ACTION ITEM:
Set down the lines below exactly as they stand, please. Go from the first through the one containing "program: Ansatz 0.2.0".

RECORDS SHOWN:
- - - - -

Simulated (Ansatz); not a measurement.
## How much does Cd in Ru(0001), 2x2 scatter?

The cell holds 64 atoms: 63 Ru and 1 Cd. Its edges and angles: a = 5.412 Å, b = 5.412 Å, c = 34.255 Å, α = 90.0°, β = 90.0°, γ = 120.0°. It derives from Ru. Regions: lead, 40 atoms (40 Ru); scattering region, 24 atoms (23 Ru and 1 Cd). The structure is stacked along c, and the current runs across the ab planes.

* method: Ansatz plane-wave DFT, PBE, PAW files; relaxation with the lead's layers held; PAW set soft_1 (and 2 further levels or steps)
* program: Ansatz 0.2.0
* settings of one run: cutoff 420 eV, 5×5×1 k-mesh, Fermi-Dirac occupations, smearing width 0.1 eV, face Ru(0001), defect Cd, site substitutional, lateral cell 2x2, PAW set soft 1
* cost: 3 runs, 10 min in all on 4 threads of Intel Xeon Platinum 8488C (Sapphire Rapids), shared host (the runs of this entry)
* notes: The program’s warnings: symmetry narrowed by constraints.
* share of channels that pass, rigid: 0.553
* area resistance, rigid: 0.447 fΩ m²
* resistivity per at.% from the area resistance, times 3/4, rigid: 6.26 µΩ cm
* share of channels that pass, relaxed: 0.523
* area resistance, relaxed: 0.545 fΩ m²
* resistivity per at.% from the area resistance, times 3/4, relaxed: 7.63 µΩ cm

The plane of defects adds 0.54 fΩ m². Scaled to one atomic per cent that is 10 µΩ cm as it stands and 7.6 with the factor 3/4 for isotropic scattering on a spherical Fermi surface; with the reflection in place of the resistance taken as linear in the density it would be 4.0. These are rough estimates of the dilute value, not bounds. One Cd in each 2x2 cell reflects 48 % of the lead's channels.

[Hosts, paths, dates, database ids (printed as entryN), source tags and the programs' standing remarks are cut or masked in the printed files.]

- - - - -

EXERCISE SOLUTION:
Simulated (Ansatz); not a measurement.
## How much does Cd in Ru(0001), 2x2 scatter?

The cell holds 64 atoms: 63 Ru and 1 Cd. Its edges and angles: a = 5.412 Å, b = 5.412 Å, c = 34.255 Å, α = 90.0°, β = 90.0°, γ = 120.0°. It derives from Ru. Regions: lead, 40 atoms (40 Ru); scattering region, 24 atoms (23 Ru and 1 Cd). The structure is stacked along c, and the current runs across the ab planes.

* method: Ansatz plane-wave DFT, PBE, PAW files; relaxation with the lead's layers held; PAW set soft_1 (and 2 further levels or steps)
* program: Ansatz 0.2.0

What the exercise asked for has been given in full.